-------- ENTRIES PROVIDED
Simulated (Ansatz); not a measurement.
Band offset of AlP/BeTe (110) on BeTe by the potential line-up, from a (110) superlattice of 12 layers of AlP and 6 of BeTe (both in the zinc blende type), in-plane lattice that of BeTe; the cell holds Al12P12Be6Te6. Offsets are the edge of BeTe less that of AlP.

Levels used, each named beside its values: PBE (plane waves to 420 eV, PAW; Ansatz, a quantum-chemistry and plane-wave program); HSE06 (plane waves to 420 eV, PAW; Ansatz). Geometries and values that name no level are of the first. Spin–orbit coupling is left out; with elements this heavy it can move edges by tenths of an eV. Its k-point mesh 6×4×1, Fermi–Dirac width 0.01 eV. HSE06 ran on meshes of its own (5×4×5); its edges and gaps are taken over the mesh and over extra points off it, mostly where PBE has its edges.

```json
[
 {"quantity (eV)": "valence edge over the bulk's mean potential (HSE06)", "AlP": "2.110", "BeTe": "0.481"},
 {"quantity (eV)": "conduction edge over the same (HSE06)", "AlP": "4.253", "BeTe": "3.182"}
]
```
----------------

Your task is to reproduce the whole listing exactly.

Simulated (Ansatz); not a measurement.
Band offset of AlP/BeTe (110) on BeTe by the potential line-up, from a (110) superlattice of 12 layers of AlP and 6 of BeTe (both in the zinc blende type), in-plane lattice that of BeTe; the cell holds Al12P12Be6Te6. Offsets are the edge of BeTe less that of AlP.

Levels used, each named beside its values: PBE (plane waves to 420 eV, PAW; Ansatz, a quantum-chemistry and plane-wave program); HSE06 (plane waves to 420 eV, PAW; Ansatz). Geometries and values that name no level are of the first. Spin–orbit coupling is left out; with elements this heavy it can move edges by tenths of an eV. Its k-point mesh 6×4×1, Fermi–Dirac width 0.01 eV. HSE06 ran on meshes of its own (5×4×5); its edges and gaps are taken over the mesh and over extra points off it, mostly where PBE has its edges.

```json
[
 {"quantity (eV)": "valence edge over the bulk's mean potential (HSE06)", "AlP": "2.110", "BeTe": "0.481"},
 {"quantity (eV)": "conduction edge over the same (HSE06)", "AlP": "4.253", "BeTe": "3.182"}
]
```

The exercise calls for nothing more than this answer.